> MATERIAL SUPPLIED
========

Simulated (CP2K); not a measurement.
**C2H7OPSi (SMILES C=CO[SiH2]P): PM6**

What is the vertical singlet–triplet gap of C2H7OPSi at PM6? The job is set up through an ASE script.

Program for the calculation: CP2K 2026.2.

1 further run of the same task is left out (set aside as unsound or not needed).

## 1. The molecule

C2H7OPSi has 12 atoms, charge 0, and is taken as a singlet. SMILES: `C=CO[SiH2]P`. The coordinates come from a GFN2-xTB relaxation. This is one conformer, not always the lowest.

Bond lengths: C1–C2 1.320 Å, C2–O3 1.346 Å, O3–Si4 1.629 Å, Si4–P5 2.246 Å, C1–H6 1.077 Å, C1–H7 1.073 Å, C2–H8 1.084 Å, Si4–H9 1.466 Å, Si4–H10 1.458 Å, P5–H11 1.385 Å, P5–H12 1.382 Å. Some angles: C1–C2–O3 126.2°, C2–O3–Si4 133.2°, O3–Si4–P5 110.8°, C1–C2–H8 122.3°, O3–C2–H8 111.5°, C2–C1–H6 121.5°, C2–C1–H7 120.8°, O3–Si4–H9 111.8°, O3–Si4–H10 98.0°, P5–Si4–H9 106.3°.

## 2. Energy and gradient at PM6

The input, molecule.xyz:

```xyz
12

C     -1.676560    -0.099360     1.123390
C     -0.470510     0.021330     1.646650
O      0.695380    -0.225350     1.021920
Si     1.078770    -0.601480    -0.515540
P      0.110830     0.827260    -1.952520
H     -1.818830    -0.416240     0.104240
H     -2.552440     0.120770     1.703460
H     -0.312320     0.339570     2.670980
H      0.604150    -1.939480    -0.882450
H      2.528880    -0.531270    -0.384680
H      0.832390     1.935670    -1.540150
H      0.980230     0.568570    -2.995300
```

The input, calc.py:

========

> WORK TASK
Starting with the line above that holds "What is the" and stopping with the line that holds "## 1. The molecule", reproduce each line exactly, omitting all other lines.

> SOLUTION
What is the vertical singlet–triplet gap of C2H7OPSi at PM6? The job is set up through an ASE script.

Program for the calculation: CP2K 2026.2.

1 further run of the same task is left out (set aside as unsound or not needed).

## 1. The molecule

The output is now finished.